----- LISTED RECORDS

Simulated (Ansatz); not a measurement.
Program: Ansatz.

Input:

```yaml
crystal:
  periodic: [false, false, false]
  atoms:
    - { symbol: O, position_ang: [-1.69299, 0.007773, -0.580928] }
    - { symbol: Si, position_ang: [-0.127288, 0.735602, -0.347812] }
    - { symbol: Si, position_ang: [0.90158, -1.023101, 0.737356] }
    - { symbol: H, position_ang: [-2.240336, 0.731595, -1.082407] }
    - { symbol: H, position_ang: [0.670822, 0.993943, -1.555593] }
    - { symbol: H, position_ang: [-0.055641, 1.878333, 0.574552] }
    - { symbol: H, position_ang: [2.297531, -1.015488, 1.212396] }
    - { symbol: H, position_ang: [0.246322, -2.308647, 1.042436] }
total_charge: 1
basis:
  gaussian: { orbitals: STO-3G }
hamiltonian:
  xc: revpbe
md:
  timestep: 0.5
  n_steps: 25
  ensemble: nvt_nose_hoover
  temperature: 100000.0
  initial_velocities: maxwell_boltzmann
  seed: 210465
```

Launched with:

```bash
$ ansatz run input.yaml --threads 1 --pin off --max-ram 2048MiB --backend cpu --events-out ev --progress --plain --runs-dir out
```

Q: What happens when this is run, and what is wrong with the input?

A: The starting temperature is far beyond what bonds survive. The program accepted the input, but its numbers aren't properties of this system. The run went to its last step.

----------

Copy the entries word for word. Start at the first line and end with the line containing "Q: What happens".

Simulated (Ansatz); not a measurement.
Program: Ansatz.

Input:

```yaml
crystal:
  periodic: [false, false, false]
  atoms:
    - { symbol: O, position_ang: [-1.69299, 0.007773, -0.580928] }
    - { symbol: Si, position_ang: [-0.127288, 0.735602, -0.347812] }
    - { symbol: Si, position_ang: [0.90158, -1.023101, 0.737356] }
    - { symbol: H, position_ang: [-2.240336, 0.731595, -1.082407] }
    - { symbol: H, position_ang: [0.670822, 0.993943, -1.555593] }
    - { symbol: H, position_ang: [-0.055641, 1.878333, 0.574552] }
    - { symbol: H, position_ang: [2.297531, -1.015488, 1.212396] }
    - { symbol: H, position_ang: [0.246322, -2.308647, 1.042436] }
total_charge: 1
basis:
  gaussian: { orbitals: STO-3G }
hamiltonian:
  xc: revpbe
md:
  timestep: 0.5
  n_steps: 25
  ensemble: nvt_nose_hoover
  temperature: 100000.0
  initial_velocities: maxwell_boltzmann
  seed: 210465
```

Launched with:

```bash
$ ansatz run input.yaml --threads 1 --pin off --max-ram 2048MiB --backend cpu --events-out ev --progress --plain --runs-dir out
```

Q: What happens when this is run, and what is wrong with the input?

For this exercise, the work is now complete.